**Work task**.
The expected response is the entire set of entries, copied exactly.

======== Extracted entries

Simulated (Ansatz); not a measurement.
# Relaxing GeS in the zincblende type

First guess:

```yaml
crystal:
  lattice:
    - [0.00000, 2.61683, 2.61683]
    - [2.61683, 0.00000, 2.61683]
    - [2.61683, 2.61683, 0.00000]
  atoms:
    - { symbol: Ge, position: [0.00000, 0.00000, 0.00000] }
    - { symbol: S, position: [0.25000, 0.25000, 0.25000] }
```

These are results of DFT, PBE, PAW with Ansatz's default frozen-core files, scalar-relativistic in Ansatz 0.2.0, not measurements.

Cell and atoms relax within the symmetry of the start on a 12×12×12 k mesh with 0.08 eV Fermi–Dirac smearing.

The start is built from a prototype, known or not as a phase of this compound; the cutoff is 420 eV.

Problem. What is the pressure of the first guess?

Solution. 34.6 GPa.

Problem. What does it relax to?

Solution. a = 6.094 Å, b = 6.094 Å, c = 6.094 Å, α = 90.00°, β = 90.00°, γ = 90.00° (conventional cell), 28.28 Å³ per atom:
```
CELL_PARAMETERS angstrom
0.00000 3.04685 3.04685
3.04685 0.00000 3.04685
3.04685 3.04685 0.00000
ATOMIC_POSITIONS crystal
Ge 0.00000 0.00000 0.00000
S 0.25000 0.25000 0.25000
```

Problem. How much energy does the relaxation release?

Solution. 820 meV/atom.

================

**Response box**.
Simulated (Ansatz); not a measurement.
# Relaxing GeS in the zincblende type

First guess:

```yaml
crystal:
  lattice:
    - [0.00000, 2.61683, 2.61683]
    - [2.61683, 0.00000, 2.61683]
    - [2.61683, 2.61683, 0.00000]
  atoms:
    - { symbol: Ge, position: [0.00000, 0.00000, 0.00000] }
    - { symbol: S, position: [0.25000, 0.25000, 0.25000] }
```

These are results of DFT, PBE, PAW with Ansatz's default frozen-core files, scalar-relativistic in Ansatz 0.2.0, not measurements.

Cell and atoms relax within the symmetry of the start on a 12×12×12 k mesh with 0.08 eV Fermi–Dirac smearing.

The start is built from a prototype, known or not as a phase of this compound; the cutoff is 420 eV.

Problem. What is the pressure of the first guess?

Solution. 34.6 GPa.

Problem. What does it relax to?

Solution. a = 6.094 Å, b = 6.094 Å, c = 6.094 Å, α = 90.00°, β = 90.00°, γ = 90.00° (conventional cell), 28.28 Å³ per atom:
```
CELL_PARAMETERS angstrom
0.00000 3.04685 3.04685
3.04685 0.00000 3.04685
3.04685 3.04685 0.00000
ATOMIC_POSITIONS crystal
Ge 0.00000 0.00000 0.00000
S 0.25000 0.25000 0.25000
```

Problem. How much energy does the relaxation release?

Solution. 820 meV/atom.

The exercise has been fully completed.